◆ **DATA SECTION**
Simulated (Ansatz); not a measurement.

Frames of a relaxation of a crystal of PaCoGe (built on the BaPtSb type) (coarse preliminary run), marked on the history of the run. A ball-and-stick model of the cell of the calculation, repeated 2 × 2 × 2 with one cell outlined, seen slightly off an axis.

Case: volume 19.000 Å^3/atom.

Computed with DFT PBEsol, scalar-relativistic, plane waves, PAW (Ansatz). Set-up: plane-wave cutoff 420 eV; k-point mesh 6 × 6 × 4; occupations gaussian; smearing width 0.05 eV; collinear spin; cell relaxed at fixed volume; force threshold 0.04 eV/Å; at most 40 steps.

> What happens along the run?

◆ **WORK ORDER**
Copy every line above once more, precisely as it reads.

◆ **EXERCISE RESULT**
Simulated (Ansatz); not a measurement.

Frames of a relaxation of a crystal of PaCoGe (built on the BaPtSb type) (coarse preliminary run), marked on the history of the run. A ball-and-stick model of the cell of the calculation, repeated 2 × 2 × 2 with one cell outlined, seen slightly off an axis.

Case: volume 19.000 Å^3/atom.

Computed with DFT PBEsol, scalar-relativistic, plane waves, PAW (Ansatz). Set-up: plane-wave cutoff 420 eV; k-point mesh 6 × 6 × 4; occupations gaussian; smearing width 0.05 eV; collinear spin; cell relaxed at fixed volume; force threshold 0.04 eV/Å; at most 40 steps.

> What happens along the run?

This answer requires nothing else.